*ACTIVITY*:
Exactly reproduce the data from its first line through the line with "## X-ray reflectivity of TiO₂ / Si", leaving out every line after it.

===============
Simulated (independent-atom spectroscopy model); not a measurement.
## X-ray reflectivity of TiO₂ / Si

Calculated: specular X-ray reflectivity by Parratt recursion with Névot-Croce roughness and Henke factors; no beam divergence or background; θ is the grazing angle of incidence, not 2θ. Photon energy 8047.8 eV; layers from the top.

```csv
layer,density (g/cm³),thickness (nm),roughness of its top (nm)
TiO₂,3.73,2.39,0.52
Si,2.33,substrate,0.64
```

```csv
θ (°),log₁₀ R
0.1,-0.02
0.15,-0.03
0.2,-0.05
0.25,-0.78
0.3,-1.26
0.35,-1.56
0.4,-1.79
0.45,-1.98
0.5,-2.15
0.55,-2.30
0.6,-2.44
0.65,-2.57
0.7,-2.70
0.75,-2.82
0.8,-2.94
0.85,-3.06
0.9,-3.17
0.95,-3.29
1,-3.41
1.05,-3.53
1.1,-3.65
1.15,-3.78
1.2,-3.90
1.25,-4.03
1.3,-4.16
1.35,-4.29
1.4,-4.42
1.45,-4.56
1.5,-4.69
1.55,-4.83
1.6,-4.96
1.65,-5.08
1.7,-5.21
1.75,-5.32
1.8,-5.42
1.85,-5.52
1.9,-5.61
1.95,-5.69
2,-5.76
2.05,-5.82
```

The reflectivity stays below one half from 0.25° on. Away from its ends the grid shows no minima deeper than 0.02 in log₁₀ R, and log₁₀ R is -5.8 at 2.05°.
===============

*EXERCISE ANSWER*:
Simulated (independent-atom spectroscopy model); not a measurement.
## X-ray reflectivity of TiO₂ / Si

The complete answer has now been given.